WORK ITEM: With the line that contains "Å | Re | Im |" as the final line, return every line from the start of the data below exactly.

START INPUT DATA
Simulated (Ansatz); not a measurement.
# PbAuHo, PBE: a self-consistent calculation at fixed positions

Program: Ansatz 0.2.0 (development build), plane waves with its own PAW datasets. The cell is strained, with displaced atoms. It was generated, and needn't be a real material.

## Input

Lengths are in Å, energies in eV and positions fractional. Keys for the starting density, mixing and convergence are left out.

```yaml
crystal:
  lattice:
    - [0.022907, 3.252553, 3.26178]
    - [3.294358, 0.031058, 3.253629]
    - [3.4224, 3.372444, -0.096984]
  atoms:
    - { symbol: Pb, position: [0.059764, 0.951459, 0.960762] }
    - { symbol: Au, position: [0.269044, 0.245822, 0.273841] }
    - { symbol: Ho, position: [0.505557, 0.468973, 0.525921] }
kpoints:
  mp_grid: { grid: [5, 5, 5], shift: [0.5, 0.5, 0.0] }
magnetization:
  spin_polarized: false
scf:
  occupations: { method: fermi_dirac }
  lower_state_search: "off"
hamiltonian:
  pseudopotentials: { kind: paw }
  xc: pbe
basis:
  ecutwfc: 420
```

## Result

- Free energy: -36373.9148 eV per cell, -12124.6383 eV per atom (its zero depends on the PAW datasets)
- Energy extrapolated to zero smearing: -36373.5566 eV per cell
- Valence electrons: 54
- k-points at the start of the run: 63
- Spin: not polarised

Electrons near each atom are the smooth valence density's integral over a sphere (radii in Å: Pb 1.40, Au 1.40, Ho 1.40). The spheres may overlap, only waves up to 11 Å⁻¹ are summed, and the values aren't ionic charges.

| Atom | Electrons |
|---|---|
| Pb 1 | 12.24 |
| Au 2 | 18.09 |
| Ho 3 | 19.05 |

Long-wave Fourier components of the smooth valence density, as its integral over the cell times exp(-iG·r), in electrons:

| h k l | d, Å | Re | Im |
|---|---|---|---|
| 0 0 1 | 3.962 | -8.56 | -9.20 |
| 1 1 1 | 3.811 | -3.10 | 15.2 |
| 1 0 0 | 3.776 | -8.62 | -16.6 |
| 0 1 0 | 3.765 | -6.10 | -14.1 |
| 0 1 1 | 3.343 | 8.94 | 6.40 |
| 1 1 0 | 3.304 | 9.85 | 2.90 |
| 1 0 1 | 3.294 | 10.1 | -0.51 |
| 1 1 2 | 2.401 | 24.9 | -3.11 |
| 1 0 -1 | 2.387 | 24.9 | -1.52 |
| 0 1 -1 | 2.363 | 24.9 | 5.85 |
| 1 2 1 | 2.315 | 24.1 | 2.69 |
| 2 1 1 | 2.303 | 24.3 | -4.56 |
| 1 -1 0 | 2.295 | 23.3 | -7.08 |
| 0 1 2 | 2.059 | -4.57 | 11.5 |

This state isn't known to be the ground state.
END INPUT DATA

YOUR RESPONSE:
Simulated (Ansatz); not a measurement.
# PbAuHo, PBE: a self-consistent calculation at fixed positions

Program: Ansatz 0.2.0 (development build), plane waves with its own PAW datasets. The cell is strained, with displaced atoms. It was generated, and needn't be a real material.

## Input

Lengths are in Å, energies in eV and positions fractional. Keys for the starting density, mixing and convergence are left out.

```yaml
crystal:
  lattice:
    - [0.022907, 3.252553, 3.26178]
    - [3.294358, 0.031058, 3.253629]
    - [3.4224, 3.372444, -0.096984]
  atoms:
    - { symbol: Pb, position: [0.059764, 0.951459, 0.960762] }
    - { symbol: Au, position: [0.269044, 0.245822, 0.273841] }
    - { symbol: Ho, position: [0.505557, 0.468973, 0.525921] }
kpoints:
  mp_grid: { grid: [5, 5, 5], shift: [0.5, 0.5, 0.0] }
magnetization:
  spin_polarized: false
scf:
  occupations: { method: fermi_dirac }
  lower_state_search: "off"
hamiltonian:
  pseudopotentials: { kind: paw }
  xc: pbe
basis:
  ecutwfc: 420
```

## Result

- Free energy: -36373.9148 eV per cell, -12124.6383 eV per atom (its zero depends on the PAW datasets)
- Energy extrapolated to zero smearing: -36373.5566 eV per cell
- Valence electrons: 54
- k-points at the start of the run: 63
- Spin: not polarised

Electrons near each atom are the smooth valence density's integral over a sphere (radii in Å: Pb 1.40, Au 1.40, Ho 1.40). The spheres may overlap, only waves up to 11 Å⁻¹ are summed, and the values aren't ionic charges.

| Atom | Electrons |
|---|---|
| Pb 1 | 12.24 |
| Au 2 | 18.09 |
| Ho 3 | 19.05 |

Long-wave Fourier components of the smooth valence density, as its integral over the cell times exp(-iG·r), in electrons:

| h k l | d, Å | Re | Im |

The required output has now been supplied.